** ACTION ITEM **
Please give an exact transcription of the records shown below.

[[ PROVIDED INFORMATION, beginning ]]

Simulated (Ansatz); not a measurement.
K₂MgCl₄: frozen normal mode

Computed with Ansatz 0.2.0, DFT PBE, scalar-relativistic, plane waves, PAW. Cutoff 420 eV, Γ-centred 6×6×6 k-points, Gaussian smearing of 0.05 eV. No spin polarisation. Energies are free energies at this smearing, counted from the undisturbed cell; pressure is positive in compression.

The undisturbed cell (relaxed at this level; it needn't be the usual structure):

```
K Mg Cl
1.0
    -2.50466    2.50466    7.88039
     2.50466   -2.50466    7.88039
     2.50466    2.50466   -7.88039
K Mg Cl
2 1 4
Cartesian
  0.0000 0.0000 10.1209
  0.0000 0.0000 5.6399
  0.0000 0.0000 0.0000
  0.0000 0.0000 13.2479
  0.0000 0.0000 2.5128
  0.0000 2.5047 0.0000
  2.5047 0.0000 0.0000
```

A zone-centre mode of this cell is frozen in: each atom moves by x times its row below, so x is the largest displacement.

[[ PROVIDED INFORMATION, end ]]

** EXPECTED ANSWER **
Simulated (Ansatz); not a measurement.
K₂MgCl₄: frozen normal mode

Computed with Ansatz 0.2.0, DFT PBE, scalar-relativistic, plane waves, PAW. Cutoff 420 eV, Γ-centred 6×6×6 k-points, Gaussian smearing of 0.05 eV. No spin polarisation. Energies are free energies at this smearing, counted from the undisturbed cell; pressure is positive in compression.

The undisturbed cell (relaxed at this level; it needn't be the usual structure):

```
K Mg Cl
1.0
    -2.50466    2.50466    7.88039
     2.50466   -2.50466    7.88039
     2.50466    2.50466   -7.88039
K Mg Cl
2 1 4
Cartesian
  0.0000 0.0000 10.1209
  0.0000 0.0000 5.6399
  0.0000 0.0000 0.0000
  0.0000 0.0000 13.2479
  0.0000 0.0000 2.5128
  0.0000 2.5047 0.0000
  2.5047 0.0000 0.0000
```

A zone-centre mode of this cell is frozen in: each atom moves by x times its row below, so x is the largest displacement.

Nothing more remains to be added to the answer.